• Exercise: Once you have read the entries below, write them all out again exactly.

=======

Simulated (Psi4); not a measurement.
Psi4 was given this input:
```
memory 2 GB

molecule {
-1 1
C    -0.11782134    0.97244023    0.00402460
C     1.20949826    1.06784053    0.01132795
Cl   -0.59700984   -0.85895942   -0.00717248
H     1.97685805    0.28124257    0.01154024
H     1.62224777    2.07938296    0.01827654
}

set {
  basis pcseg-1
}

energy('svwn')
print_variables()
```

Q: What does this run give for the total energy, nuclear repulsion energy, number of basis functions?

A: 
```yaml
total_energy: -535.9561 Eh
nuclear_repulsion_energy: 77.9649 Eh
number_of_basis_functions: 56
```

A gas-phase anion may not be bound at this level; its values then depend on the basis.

=======

• Expected answer:
Simulated (Psi4); not a measurement.
Psi4 was given this input:
```
memory 2 GB

molecule {
-1 1
C    -0.11782134    0.97244023    0.00402460
C     1.20949826    1.06784053    0.01132795
Cl   -0.59700984   -0.85895942   -0.00717248
H     1.97685805    0.28124257    0.01154024
H     1.62224777    2.07938296    0.01827654
}

set {
  basis pcseg-1
}

energy('svwn')
print_variables()
```

Q: What does this run give for the total energy, nuclear repulsion energy, number of basis functions?

A: 
```yaml
total_energy: -535.9561 Eh
nuclear_repulsion_energy: 77.9649 Eh
number_of_basis_functions: 56
```

A gas-phase anion may not be bound at this level; its values then depend on the basis.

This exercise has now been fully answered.